Dataset excerpts:
◇ ◇ ◇ ◇ ◇ ◇ ◇
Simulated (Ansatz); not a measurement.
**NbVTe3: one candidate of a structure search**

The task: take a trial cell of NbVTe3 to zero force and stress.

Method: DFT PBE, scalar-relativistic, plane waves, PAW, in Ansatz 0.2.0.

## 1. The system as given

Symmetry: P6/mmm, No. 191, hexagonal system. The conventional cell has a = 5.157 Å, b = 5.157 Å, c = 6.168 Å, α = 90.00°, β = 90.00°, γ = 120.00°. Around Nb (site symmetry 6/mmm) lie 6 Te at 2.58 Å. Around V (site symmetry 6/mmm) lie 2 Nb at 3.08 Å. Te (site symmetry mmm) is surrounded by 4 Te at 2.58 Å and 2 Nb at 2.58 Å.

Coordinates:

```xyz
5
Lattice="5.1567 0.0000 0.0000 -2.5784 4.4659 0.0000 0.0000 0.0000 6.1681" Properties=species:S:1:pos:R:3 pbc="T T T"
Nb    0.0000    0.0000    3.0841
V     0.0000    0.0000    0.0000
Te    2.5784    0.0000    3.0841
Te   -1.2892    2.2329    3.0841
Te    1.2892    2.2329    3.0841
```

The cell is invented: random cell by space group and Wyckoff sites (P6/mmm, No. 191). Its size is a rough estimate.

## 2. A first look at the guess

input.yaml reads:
◇ ◇ ◇ ◇ ◇ ◇ ◇

Activity:
Starting at the top of the data above, repeat every line exactly until the line containing "## 2. A first look at the guess" has been given, then stop.

Exercise output:
Simulated (Ansatz); not a measurement.
**NbVTe3: one candidate of a structure search**

The task: take a trial cell of NbVTe3 to zero force and stress.

Method: DFT PBE, scalar-relativistic, plane waves, PAW, in Ansatz 0.2.0.

## 1. The system as given

Symmetry: P6/mmm, No. 191, hexagonal system. The conventional cell has a = 5.157 Å, b = 5.157 Å, c = 6.168 Å, α = 90.00°, β = 90.00°, γ = 120.00°. Around Nb (site symmetry 6/mmm) lie 6 Te at 2.58 Å. Around V (site symmetry 6/mmm) lie 2 Nb at 3.08 Å. Te (site symmetry mmm) is surrounded by 4 Te at 2.58 Å and 2 Nb at 2.58 Å.

Coordinates:

```xyz
5
Lattice="5.1567 0.0000 0.0000 -2.5784 4.4659 0.0000 0.0000 0.0000 6.1681" Properties=species:S:1:pos:R:3 pbc="T T T"
Nb    0.0000    0.0000    3.0841
V     0.0000    0.0000    0.0000
Te    2.5784    0.0000    3.0841
Te   -1.2892    2.2329    3.0841
Te    1.2892    2.2329    3.0841
```

The cell is invented: random cell by space group and Wyckoff sites (P6/mmm, No. 191). Its size is a rough estimate.

## 2. A first look at the guess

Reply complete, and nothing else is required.